§ **ASSIGNMENT**
Return each line of the material below exactly. Begin at the first and end on the line with "# Si2Os2Li, r2SCANh: a".

--- START ---

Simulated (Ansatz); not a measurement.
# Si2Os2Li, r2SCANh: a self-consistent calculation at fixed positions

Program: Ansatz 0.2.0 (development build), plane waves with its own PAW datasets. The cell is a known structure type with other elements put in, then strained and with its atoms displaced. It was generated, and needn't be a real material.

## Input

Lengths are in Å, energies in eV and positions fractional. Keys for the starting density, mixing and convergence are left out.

--- END ---

§ **PROBLEM SOLUTION**
Simulated (Ansatz); not a measurement.
# Si2Os2Li, r2SCANh: a self-consistent calculation at fixed positions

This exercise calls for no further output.